________________________

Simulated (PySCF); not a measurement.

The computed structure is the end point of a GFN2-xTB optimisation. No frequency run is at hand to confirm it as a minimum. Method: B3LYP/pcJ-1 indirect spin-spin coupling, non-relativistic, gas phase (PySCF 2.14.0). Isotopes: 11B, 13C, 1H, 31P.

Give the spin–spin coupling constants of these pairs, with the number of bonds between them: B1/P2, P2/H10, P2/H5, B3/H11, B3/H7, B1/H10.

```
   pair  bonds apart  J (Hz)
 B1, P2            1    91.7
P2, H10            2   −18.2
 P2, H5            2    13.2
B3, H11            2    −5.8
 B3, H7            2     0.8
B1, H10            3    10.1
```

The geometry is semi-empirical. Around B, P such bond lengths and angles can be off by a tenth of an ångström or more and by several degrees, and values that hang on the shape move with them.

________________________

_Assigned task_: With nothing left out, copy every record exactly.

_Reply_:
Simulated (PySCF); not a measurement.

The computed structure is the end point of a GFN2-xTB optimisation. No frequency run is at hand to confirm it as a minimum. Method: B3LYP/pcJ-1 indirect spin-spin coupling, non-relativistic, gas phase (PySCF 2.14.0). Isotopes: 11B, 13C, 1H, 31P.

Give the spin–spin coupling constants of these pairs, with the number of bonds between them: B1/P2, P2/H10, P2/H5, B3/H11, B3/H7, B1/H10.

```
   pair  bonds apart  J (Hz)
 B1, P2            1    91.7
P2, H10            2   −18.2
 P2, H5            2    13.2
B3, H11            2    −5.8
 B3, H7            2     0.8
B1, H10            3    10.1
```

The geometry is semi-empirical. Around B, P such bond lengths and angles can be off by a tenth of an ångström or more and by several degrees, and values that hang on the shape move with them.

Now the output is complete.